### Work instruction
The answer must repeat each line of the material exactly.

### Dataset content
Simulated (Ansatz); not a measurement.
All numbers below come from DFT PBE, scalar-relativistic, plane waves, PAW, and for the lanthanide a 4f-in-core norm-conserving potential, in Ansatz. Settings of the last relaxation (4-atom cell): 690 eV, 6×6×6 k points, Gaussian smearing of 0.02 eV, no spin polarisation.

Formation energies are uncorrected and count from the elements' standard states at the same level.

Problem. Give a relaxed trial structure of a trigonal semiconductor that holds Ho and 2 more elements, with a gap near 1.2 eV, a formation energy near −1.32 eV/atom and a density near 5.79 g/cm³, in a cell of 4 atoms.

### Expected answer
Simulated (Ansatz); not a measurement.
All numbers below come from DFT PBE, scalar-relativistic, plane waves, PAW, and for the lanthanide a 4f-in-core norm-conserving potential, in Ansatz. Settings of the last relaxation (4-atom cell): 690 eV, 6×6×6 k points, Gaussian smearing of 0.02 eV, no spin polarisation.

Formation energies are uncorrected and count from the elements' standard states at the same level.

Problem. Give a relaxed trial structure of a trigonal semiconductor that holds Ho and 2 more elements, with a gap near 1.2 eV, a formation energy near −1.32 eV/atom and a density near 5.79 g/cm³, in a cell of 4 atoms.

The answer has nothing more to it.